» Required action
Please copy the material under this line exactly, keeping every line.

» Data under study
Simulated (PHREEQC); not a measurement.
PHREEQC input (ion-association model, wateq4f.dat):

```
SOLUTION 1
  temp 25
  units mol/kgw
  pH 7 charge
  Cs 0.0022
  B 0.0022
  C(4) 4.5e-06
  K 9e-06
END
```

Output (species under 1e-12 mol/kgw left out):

» Exercise answer
Simulated (PHREEQC); not a measurement.
PHREEQC input (ion-association model, wateq4f.dat):

```
SOLUTION 1
  temp 25
  units mol/kgw
  pH 7 charge
  Cs 0.0022
  B 0.0022
  C(4) 4.5e-06
  K 9e-06
END
```

Output (species under 1e-12 mol/kgw left out):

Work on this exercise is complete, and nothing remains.